### Assigned task
Exactly retype the lines of the material from its first line to the line with "Energies over the", including both.

### Data
________
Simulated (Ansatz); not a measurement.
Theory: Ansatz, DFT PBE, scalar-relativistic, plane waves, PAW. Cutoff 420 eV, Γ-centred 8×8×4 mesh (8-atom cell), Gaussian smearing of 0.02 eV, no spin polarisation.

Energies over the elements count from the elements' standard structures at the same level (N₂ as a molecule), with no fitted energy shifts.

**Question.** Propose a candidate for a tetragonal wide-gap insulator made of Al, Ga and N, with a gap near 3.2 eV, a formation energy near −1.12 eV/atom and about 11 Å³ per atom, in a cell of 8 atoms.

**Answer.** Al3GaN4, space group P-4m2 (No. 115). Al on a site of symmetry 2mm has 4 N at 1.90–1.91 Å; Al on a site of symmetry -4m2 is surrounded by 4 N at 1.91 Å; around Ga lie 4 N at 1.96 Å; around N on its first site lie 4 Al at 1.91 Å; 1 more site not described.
________

### Your solution
Simulated (Ansatz); not a measurement.
Theory: Ansatz, DFT PBE, scalar-relativistic, plane waves, PAW. Cutoff 420 eV, Γ-centred 8×8×4 mesh (8-atom cell), Gaussian smearing of 0.02 eV, no spin polarisation.

Energies over the elements count from the elements' standard structures at the same level (N₂ as a molecule), with no fitted energy shifts.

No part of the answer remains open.